● ● ●
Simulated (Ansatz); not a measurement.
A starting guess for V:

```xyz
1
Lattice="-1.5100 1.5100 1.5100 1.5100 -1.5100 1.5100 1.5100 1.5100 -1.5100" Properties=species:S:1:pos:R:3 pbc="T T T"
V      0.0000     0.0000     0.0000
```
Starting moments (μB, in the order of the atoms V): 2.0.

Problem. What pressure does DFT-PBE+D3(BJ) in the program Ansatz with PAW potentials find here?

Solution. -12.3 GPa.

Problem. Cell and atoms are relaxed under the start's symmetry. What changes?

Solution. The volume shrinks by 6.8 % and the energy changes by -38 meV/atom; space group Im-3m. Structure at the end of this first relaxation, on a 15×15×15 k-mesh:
● ● ●

◆ **Action item**
Your answer should be exactly the lines of the data above, from the first through the line containing "Problem. Cell and".

◆ **Exercise output**
Simulated (Ansatz); not a measurement.
A starting guess for V:

```xyz
1
Lattice="-1.5100 1.5100 1.5100 1.5100 -1.5100 1.5100 1.5100 1.5100 -1.5100" Properties=species:S:1:pos:R:3 pbc="T T T"
V      0.0000     0.0000     0.0000
```
Starting moments (μB, in the order of the atoms V): 2.0.

Problem. What pressure does DFT-PBE+D3(BJ) in the program Ansatz with PAW potentials find here?

Solution. -12.3 GPa.

Problem. Cell and atoms are relaxed under the start's symmetry. What changes?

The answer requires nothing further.